Data for analysis:
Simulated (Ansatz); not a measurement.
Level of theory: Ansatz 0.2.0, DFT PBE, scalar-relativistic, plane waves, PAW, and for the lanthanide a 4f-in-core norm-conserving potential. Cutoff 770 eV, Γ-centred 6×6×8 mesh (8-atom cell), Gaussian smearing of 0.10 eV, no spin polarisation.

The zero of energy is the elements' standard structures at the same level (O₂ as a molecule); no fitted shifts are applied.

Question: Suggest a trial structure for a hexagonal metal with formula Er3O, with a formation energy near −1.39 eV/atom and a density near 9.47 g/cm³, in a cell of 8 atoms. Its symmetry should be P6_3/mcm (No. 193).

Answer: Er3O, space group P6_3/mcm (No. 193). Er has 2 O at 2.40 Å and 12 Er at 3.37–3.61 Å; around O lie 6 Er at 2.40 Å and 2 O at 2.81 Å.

Brief:
Please, from the entries above, set down exactly the lines from the one containing "Level of theory: Ansatz" through the one containing "Question: Suggest a", and only those.

Task result:
Level of theory: Ansatz 0.2.0, DFT PBE, scalar-relativistic, plane waves, PAW, and for the lanthanide a 4f-in-core norm-conserving potential. Cutoff 770 eV, Γ-centred 6×6×8 mesh (8-atom cell), Gaussian smearing of 0.10 eV, no spin polarisation.

The zero of energy is the elements' standard structures at the same level (O₂ as a molecule); no fitted shifts are applied.

Question: Suggest a trial structure for a hexagonal metal with formula Er3O, with a formation energy near −1.39 eV/atom and a density near 9.47 g/cm³, in a cell of 8 atoms. Its symmetry should be P6_3/mcm (No. 193).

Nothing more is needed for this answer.